Top of Entries provided
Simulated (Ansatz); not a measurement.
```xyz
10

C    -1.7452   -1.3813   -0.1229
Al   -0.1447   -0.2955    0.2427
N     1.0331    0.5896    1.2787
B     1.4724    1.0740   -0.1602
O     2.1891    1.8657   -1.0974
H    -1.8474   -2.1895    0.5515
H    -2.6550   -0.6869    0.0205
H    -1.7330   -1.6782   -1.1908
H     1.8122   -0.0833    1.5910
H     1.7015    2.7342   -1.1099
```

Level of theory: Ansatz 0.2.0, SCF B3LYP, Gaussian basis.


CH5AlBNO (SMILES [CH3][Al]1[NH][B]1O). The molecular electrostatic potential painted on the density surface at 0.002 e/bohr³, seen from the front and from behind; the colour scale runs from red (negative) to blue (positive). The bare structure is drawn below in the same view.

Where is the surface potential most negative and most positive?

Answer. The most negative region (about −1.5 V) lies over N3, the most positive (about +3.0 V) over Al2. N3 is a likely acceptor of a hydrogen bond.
Bottom of Entries provided

# Brief
Using only the entries above, output the line with "Level of theory: Ansatz", the line with "Where is the", and all lines between them, exactly as they stand.

# Your solution
Level of theory: Ansatz 0.2.0, SCF B3LYP, Gaussian basis.


CH5AlBNO (SMILES [CH3][Al]1[NH][B]1O). The molecular electrostatic potential painted on the density surface at 0.002 e/bohr³, seen from the front and from behind; the colour scale runs from red (negative) to blue (positive). The bare structure is drawn below in the same view.

Where is the surface potential most negative and most positive?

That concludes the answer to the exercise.